Requirement -> Please retype the data in full, exactly as given.

-------- Study material --------
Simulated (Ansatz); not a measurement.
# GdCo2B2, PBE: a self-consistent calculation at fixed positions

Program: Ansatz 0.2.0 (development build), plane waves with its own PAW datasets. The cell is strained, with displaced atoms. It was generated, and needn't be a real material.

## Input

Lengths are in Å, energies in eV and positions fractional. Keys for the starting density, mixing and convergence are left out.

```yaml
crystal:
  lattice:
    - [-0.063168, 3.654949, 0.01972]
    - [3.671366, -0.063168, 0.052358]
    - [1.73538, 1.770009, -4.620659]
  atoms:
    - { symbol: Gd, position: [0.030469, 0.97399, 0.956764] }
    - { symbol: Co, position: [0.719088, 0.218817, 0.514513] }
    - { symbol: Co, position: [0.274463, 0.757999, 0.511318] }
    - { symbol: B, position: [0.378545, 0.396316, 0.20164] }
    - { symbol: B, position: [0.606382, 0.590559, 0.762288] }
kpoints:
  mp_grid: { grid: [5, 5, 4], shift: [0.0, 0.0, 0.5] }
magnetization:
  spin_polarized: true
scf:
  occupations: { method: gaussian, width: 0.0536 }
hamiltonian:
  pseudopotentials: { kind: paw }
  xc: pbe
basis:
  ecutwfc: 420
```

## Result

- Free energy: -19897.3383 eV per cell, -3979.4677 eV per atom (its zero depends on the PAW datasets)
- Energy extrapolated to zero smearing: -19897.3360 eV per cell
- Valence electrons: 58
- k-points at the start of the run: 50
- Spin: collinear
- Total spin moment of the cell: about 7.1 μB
--------

Task output ->
Simulated (Ansatz); not a measurement.
# GdCo2B2, PBE: a self-consistent calculation at fixed positions

Program: Ansatz 0.2.0 (development build), plane waves with its own PAW datasets. The cell is strained, with displaced atoms. It was generated, and needn't be a real material.

## Input

Lengths are in Å, energies in eV and positions fractional. Keys for the starting density, mixing and convergence are left out.

```yaml
crystal:
  lattice:
    - [-0.063168, 3.654949, 0.01972]
    - [3.671366, -0.063168, 0.052358]
    - [1.73538, 1.770009, -4.620659]
  atoms:
    - { symbol: Gd, position: [0.030469, 0.97399, 0.956764] }
    - { symbol: Co, position: [0.719088, 0.218817, 0.514513] }
    - { symbol: Co, position: [0.274463, 0.757999, 0.511318] }
    - { symbol: B, position: [0.378545, 0.396316, 0.20164] }
    - { symbol: B, position: [0.606382, 0.590559, 0.762288] }
kpoints:
  mp_grid: { grid: [5, 5, 4], shift: [0.0, 0.0, 0.5] }
magnetization:
  spin_polarized: true
scf:
  occupations: { method: gaussian, width: 0.0536 }
hamiltonian:
  pseudopotentials: { kind: paw }
  xc: pbe
basis:
  ecutwfc: 420
```

## Result

- Free energy: -19897.3383 eV per cell, -3979.4677 eV per atom (its zero depends on the PAW datasets)
- Energy extrapolated to zero smearing: -19897.3360 eV per cell
- Valence electrons: 58
- k-points at the start of the run: 50
- Spin: collinear
- Total spin moment of the cell: about 7.1 μB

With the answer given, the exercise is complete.